Repeat every line of the material that follows, word for word.

- _Record set_
+++

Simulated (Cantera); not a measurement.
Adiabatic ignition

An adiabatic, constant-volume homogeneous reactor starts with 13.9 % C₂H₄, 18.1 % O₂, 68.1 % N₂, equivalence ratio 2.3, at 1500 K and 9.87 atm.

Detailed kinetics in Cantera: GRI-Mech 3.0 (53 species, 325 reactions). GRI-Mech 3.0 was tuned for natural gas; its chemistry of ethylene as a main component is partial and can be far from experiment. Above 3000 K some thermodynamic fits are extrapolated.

+++

- _Expected answer_
Simulated (Cantera); not a measurement.
Adiabatic ignition

An adiabatic, constant-volume homogeneous reactor starts with 13.9 % C₂H₄, 18.1 % O₂, 68.1 % N₂, equivalence ratio 2.3, at 1500 K and 9.87 atm.

Detailed kinetics in Cantera: GRI-Mech 3.0 (53 species, 325 reactions). GRI-Mech 3.0 was tuned for natural gas; its chemistry of ethylene as a main component is partial and can be far from experiment. Above 3000 K some thermodynamic fits are extrapolated.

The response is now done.